▸ Work instruction
Each record must be repeated exactly. None may be dropped.

▸ Given information
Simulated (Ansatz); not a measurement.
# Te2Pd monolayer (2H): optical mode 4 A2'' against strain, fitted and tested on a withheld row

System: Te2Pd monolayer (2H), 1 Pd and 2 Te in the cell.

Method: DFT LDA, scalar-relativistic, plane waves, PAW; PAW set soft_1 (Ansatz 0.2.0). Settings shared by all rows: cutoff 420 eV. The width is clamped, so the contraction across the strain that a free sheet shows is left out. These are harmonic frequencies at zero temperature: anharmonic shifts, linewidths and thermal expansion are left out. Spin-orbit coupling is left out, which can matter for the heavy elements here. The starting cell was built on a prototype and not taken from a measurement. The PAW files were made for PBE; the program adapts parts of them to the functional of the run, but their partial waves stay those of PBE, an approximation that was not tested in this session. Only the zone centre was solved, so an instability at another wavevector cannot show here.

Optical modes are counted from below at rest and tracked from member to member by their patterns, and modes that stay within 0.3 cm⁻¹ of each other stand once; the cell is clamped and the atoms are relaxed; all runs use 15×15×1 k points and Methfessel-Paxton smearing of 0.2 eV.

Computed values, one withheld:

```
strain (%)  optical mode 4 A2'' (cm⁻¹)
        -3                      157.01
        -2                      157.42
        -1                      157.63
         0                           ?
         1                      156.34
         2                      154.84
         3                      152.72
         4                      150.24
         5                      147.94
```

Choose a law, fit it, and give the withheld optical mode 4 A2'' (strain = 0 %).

▸ Task answer
Simulated (Ansatz); not a measurement.
# Te2Pd monolayer (2H): optical mode 4 A2'' against strain, fitted and tested on a withheld row

System: Te2Pd monolayer (2H), 1 Pd and 2 Te in the cell.

Method: DFT LDA, scalar-relativistic, plane waves, PAW; PAW set soft_1 (Ansatz 0.2.0). Settings shared by all rows: cutoff 420 eV. The width is clamped, so the contraction across the strain that a free sheet shows is left out. These are harmonic frequencies at zero temperature: anharmonic shifts, linewidths and thermal expansion are left out. Spin-orbit coupling is left out, which can matter for the heavy elements here. The starting cell was built on a prototype and not taken from a measurement. The PAW files were made for PBE; the program adapts parts of them to the functional of the run, but their partial waves stay those of PBE, an approximation that was not tested in this session. Only the zone centre was solved, so an instability at another wavevector cannot show here.

Optical modes are counted from below at rest and tracked from member to member by their patterns, and modes that stay within 0.3 cm⁻¹ of each other stand once; the cell is clamped and the atoms are relaxed; all runs use 15×15×1 k points and Methfessel-Paxton smearing of 0.2 eV.

Computed values, one withheld:

```
strain (%)  optical mode 4 A2'' (cm⁻¹)
        -3                      157.01
        -2                      157.42
        -1                      157.63
         0                           ?
         1                      156.34
         2                      154.84
         3                      152.72
         4                      150.24
         5                      147.94
```

Choose a law, fit it, and give the withheld optical mode 4 A2'' (strain = 0 %).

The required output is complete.